■ EXERCISE: Retype the records below from their first line through the line containing "An Ansatz (a", and include nothing else.

■ RECORDS SUPPLIED:
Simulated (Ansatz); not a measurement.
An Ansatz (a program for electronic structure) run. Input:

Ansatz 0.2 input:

■ WRITTEN RESPONSE:
Simulated (Ansatz); not a measurement.
An Ansatz (a program for electronic structure) run. Input:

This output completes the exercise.